Required action → Each line of the data below should be repeated exactly.

Information given →
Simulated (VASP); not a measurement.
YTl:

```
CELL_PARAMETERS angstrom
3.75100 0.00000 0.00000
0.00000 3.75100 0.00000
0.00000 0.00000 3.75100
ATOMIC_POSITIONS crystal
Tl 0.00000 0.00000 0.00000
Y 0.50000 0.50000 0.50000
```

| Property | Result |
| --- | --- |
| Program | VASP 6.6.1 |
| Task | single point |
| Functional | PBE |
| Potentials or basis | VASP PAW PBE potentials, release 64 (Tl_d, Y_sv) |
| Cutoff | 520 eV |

Exercise solution →
Simulated (VASP); not a measurement.
YTl:

```
CELL_PARAMETERS angstrom
3.75100 0.00000 0.00000
0.00000 3.75100 0.00000
0.00000 0.00000 3.75100
ATOMIC_POSITIONS crystal
Tl 0.00000 0.00000 0.00000
Y 0.50000 0.50000 0.50000
```

| Property | Result |
| --- | --- |
| Program | VASP 6.6.1 |
| Task | single point |
| Functional | PBE |
| Potentials or basis | VASP PAW PBE potentials, release 64 (Tl_d, Y_sv) |
| Cutoff | 520 eV |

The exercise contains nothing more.